* _SUPPLIED INFORMATION_:
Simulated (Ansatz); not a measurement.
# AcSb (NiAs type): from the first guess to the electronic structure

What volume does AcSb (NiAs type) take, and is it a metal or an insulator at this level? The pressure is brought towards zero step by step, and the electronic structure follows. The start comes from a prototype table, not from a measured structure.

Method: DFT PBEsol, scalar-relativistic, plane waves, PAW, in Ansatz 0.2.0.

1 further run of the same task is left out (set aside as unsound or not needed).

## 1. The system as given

* _WORK REQUEST_: Repeat all of the listing above exactly, leaving nothing out.

* _YOUR SOLUTION_:
Simulated (Ansatz); not a measurement.
# AcSb (NiAs type): from the first guess to the electronic structure

What volume does AcSb (NiAs type) take, and is it a metal or an insulator at this level? The pressure is brought towards zero step by step, and the electronic structure follows. The start comes from a prototype table, not from a measured structure.

Method: DFT PBEsol, scalar-relativistic, plane waves, PAW, in Ansatz 0.2.0.

1 further run of the same task is left out (set aside as unsound or not needed).

## 1. The system as given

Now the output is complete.